Material shown
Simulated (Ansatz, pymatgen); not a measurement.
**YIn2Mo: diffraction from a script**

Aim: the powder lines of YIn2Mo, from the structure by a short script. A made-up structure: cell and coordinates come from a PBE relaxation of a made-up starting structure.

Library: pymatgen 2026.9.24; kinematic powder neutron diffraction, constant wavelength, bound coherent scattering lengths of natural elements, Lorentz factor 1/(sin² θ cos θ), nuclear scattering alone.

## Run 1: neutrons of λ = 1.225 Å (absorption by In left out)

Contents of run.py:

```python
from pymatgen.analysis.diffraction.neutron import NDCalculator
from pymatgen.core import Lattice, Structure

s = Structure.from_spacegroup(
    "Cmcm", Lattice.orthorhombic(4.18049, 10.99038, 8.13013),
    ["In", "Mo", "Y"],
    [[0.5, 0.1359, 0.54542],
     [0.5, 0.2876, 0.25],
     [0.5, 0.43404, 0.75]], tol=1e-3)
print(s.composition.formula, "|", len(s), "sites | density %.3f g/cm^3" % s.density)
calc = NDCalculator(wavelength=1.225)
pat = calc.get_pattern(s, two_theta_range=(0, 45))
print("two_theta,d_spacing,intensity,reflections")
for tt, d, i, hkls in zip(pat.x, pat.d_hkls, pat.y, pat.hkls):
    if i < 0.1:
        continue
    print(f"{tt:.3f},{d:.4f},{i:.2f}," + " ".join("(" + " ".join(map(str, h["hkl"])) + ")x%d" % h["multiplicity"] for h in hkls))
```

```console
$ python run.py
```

Task item
Using the data above, reproduce exactly the lines between those holding "from a script**" and "Aim: the powder", inclusive, and no others.

Answer space
**YIn2Mo: diffraction from a script**

Aim: the powder lines of YIn2Mo, from the structure by a short script. A made-up structure: cell and coordinates come from a PBE relaxation of a made-up starting structure.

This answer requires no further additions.